** TASK ITEM **
Taking the listing below, restate word for word each line from the line with "0.11 | 0.5 |" to the line with "Caveats: semilocal functionals", ends included, and stop there.

** SOURCE MATERIAL **
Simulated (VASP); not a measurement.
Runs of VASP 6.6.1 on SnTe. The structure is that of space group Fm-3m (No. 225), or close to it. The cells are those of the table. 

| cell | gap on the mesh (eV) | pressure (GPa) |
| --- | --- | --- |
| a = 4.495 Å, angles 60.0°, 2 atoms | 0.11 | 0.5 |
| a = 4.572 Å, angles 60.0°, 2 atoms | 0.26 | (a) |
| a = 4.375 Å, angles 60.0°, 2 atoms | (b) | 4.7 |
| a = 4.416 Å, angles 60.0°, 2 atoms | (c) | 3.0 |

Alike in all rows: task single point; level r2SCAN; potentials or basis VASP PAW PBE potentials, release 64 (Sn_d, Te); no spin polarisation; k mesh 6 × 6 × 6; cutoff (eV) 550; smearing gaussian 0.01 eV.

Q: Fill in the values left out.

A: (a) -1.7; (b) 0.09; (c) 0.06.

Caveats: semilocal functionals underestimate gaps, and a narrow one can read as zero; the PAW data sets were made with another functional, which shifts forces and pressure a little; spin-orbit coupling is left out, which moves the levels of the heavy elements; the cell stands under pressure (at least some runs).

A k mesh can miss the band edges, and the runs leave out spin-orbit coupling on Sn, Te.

** TASK ANSWER **
| a = 4.495 Å, angles 60.0°, 2 atoms | 0.11 | 0.5 |
| a = 4.572 Å, angles 60.0°, 2 atoms | 0.26 | (a) |
| a = 4.375 Å, angles 60.0°, 2 atoms | (b) | 4.7 |
| a = 4.416 Å, angles 60.0°, 2 atoms | (c) | 3.0 |

Alike in all rows: task single point; level r2SCAN; potentials or basis VASP PAW PBE potentials, release 64 (Sn_d, Te); no spin polarisation; k mesh 6 × 6 × 6; cutoff (eV) 550; smearing gaussian 0.01 eV.

Q: Fill in the values left out.

A: (a) -1.7; (b) 0.09; (c) 0.06.

Caveats: semilocal functionals underestimate gaps, and a narrow one can read as zero; the PAW data sets were made with another functional, which shifts forces and pressure a little; spin-orbit coupling is left out, which moves the levels of the heavy elements; the cell stands under pressure (at least some runs).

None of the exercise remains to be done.